• _Source information_:
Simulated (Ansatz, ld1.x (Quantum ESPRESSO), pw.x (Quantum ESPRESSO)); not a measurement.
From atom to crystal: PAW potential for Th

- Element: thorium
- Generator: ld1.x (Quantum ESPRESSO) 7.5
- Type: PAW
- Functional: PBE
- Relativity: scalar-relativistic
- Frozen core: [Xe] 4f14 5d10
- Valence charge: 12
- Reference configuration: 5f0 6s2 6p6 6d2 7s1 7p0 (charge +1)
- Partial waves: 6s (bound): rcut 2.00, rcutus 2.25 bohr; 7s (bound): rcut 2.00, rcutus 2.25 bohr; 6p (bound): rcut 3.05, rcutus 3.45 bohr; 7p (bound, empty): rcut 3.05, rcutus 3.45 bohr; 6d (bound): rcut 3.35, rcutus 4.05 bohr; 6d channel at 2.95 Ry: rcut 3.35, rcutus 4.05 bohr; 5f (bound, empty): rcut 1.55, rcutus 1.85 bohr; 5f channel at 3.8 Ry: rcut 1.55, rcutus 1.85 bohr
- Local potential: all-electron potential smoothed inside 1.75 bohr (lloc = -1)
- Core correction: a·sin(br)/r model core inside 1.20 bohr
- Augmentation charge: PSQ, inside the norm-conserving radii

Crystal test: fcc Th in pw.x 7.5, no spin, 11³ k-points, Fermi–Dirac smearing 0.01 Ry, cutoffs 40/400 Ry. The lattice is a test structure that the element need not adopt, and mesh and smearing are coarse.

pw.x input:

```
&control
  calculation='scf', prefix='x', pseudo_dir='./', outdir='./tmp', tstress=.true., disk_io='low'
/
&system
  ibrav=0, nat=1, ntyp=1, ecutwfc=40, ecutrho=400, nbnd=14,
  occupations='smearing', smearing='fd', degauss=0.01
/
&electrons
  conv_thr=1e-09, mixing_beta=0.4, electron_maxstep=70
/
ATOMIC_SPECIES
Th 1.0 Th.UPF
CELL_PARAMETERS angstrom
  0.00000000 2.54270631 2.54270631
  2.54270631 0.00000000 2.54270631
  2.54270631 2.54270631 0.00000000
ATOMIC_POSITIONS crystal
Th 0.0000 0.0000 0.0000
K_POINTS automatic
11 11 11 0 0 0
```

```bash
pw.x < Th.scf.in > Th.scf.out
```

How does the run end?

• _Task item_:
Reproduce the listing above exactly as far as the line with "- Relativity: scalar-relativistic", that line included.

• _Answer area_:
Simulated (Ansatz, ld1.x (Quantum ESPRESSO), pw.x (Quantum ESPRESSO)); not a measurement.
From atom to crystal: PAW potential for Th

- Element: thorium
- Generator: ld1.x (Quantum ESPRESSO) 7.5
- Type: PAW
- Functional: PBE
- Relativity: scalar-relativistic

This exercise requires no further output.